#### Listed entries:
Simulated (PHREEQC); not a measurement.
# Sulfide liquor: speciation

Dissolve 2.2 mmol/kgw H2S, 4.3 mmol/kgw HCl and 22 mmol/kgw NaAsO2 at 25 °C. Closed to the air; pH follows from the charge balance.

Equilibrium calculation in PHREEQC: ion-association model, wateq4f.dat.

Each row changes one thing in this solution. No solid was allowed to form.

#### Work order:
Retype, exactly as written, everything from the first line of the data above through the line containing "Equilibrium calculation in". Nothing else should appear.

#### Written response:
Simulated (PHREEQC); not a measurement.
# Sulfide liquor: speciation

Dissolve 2.2 mmol/kgw H2S, 4.3 mmol/kgw HCl and 22 mmol/kgw NaAsO2 at 25 °C. Closed to the air; pH follows from the charge balance.

Equilibrium calculation in PHREEQC: ion-association model, wateq4f.dat.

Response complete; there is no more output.